> Action item: The reply should hold every record, copied exactly.

> Provided information:
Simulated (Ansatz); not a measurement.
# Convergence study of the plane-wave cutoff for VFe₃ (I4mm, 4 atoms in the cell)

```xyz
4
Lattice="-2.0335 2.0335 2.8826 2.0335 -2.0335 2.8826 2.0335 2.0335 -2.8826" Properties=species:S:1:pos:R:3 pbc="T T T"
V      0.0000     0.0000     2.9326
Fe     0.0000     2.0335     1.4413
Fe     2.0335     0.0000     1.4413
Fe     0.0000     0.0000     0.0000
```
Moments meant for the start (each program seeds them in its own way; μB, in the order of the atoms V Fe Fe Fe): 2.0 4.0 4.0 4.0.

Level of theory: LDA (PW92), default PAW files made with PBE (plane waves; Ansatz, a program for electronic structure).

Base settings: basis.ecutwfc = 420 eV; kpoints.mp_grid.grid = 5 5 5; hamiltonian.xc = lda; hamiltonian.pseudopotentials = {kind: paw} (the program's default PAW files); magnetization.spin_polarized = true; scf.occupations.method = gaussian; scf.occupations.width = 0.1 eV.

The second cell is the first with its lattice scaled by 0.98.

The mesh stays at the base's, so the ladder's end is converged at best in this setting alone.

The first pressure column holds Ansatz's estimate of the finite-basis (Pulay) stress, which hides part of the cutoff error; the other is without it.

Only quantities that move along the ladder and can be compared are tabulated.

> Task result:
Simulated (Ansatz); not a measurement.
# Convergence study of the plane-wave cutoff for VFe₃ (I4mm, 4 atoms in the cell)

```xyz
4
Lattice="-2.0335 2.0335 2.8826 2.0335 -2.0335 2.8826 2.0335 2.0335 -2.8826" Properties=species:S:1:pos:R:3 pbc="T T T"
V      0.0000     0.0000     2.9326
Fe     0.0000     2.0335     1.4413
Fe     2.0335     0.0000     1.4413
Fe     0.0000     0.0000     0.0000
```
Moments meant for the start (each program seeds them in its own way; μB, in the order of the atoms V Fe Fe Fe): 2.0 4.0 4.0 4.0.

Level of theory: LDA (PW92), default PAW files made with PBE (plane waves; Ansatz, a program for electronic structure).

Base settings: basis.ecutwfc = 420 eV; kpoints.mp_grid.grid = 5 5 5; hamiltonian.xc = lda; hamiltonian.pseudopotentials = {kind: paw} (the program's default PAW files); magnetization.spin_polarized = true; scf.occupations.method = gaussian; scf.occupations.width = 0.1 eV.

The second cell is the first with its lattice scaled by 0.98.

The mesh stays at the base's, so the ladder's end is converged at best in this setting alone.

The first pressure column holds Ansatz's estimate of the finite-basis (Pulay) stress, which hides part of the cutoff error; the other is without it.

Only quantities that move along the ladder and can be compared are tabulated.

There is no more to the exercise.